**WORK TASK**
The lines to reproduce run from the first one below to the line containing "# Ag2Be4, r2SCAN: a", both included. Reproduce them exactly and nothing else.

┄┄┄┄┄┄┄┄┄┄┄┄┄┄┄┄┄┄┄┄
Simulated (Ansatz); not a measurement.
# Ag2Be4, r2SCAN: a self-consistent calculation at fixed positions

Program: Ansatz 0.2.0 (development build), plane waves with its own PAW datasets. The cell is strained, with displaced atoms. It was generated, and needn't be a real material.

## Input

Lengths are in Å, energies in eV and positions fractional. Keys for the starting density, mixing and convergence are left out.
┄┄┄┄┄┄┄┄┄┄┄┄┄┄┄┄┄┄┄┄

**WRITTEN RESPONSE**
Simulated (Ansatz); not a measurement.
# Ag2Be4, r2SCAN: a self-consistent calculation at fixed positions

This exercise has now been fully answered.